□ □ □ □

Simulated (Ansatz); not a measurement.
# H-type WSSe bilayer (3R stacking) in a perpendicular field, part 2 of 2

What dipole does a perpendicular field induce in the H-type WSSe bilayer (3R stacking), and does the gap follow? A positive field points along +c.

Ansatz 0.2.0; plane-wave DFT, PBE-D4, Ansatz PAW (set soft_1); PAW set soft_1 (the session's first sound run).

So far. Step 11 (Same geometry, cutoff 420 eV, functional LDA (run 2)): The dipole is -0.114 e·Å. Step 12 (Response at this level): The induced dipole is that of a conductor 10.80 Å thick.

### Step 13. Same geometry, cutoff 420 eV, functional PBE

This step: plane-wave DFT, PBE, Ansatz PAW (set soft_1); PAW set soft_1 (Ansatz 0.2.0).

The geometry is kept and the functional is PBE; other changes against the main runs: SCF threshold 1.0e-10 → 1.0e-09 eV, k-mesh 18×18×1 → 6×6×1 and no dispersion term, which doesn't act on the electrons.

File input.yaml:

□ □ □ □

■ Work item: With the first line being the one containing "# H-type WSSe" and the last line the one containing "Ansatz 0.2.0; plane-wave", transcribe exactly the lines above that fall in that range.

■ Response area:
# H-type WSSe bilayer (3R stacking) in a perpendicular field, part 2 of 2

What dipole does a perpendicular field induce in the H-type WSSe bilayer (3R stacking), and does the gap follow? A positive field points along +c.

Ansatz 0.2.0; plane-wave DFT, PBE-D4, Ansatz PAW (set soft_1); PAW set soft_1 (the session's first sound run).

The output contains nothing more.